-- Opening Marker --
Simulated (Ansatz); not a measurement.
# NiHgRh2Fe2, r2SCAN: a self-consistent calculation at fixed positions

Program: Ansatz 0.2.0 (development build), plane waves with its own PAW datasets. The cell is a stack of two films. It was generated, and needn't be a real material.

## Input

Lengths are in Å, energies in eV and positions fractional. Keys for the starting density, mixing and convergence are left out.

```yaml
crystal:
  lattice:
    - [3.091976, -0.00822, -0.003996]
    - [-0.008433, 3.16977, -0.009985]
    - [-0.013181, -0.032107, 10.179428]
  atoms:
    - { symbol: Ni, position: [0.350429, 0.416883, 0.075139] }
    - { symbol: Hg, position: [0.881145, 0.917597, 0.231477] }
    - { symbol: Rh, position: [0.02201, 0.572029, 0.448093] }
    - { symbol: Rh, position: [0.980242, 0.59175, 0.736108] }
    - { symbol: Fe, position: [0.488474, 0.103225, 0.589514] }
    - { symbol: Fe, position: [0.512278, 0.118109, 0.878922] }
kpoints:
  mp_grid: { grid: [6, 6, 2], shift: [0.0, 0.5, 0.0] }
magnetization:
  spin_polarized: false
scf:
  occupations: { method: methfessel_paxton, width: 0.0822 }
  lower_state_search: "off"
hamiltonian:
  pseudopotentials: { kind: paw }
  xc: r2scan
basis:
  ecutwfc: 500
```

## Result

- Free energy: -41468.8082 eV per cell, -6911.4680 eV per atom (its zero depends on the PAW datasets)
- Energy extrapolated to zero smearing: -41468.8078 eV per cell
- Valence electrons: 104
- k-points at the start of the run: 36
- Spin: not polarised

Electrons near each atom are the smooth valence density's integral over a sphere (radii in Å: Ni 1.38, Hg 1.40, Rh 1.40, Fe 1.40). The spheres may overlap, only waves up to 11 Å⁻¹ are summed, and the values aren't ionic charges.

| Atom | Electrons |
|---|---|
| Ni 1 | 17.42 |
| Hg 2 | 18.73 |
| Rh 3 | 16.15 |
-- Closing Marker --

→ **Brief**
Copy, exactly and only, the lines above that begin with the one containing "- Spin: not polarised" and finish with the one containing "2 | 18.73 |".

→ **Solution**
- Spin: not polarised

Electrons near each atom are the smooth valence density's integral over a sphere (radii in Å: Ni 1.38, Hg 1.40, Rh 1.40, Fe 1.40). The spheres may overlap, only waves up to 11 Å⁻¹ are summed, and the values aren't ionic charges.

| Atom | Electrons |
|---|---|
| Ni 1 | 17.42 |
| Hg 2 | 18.73 |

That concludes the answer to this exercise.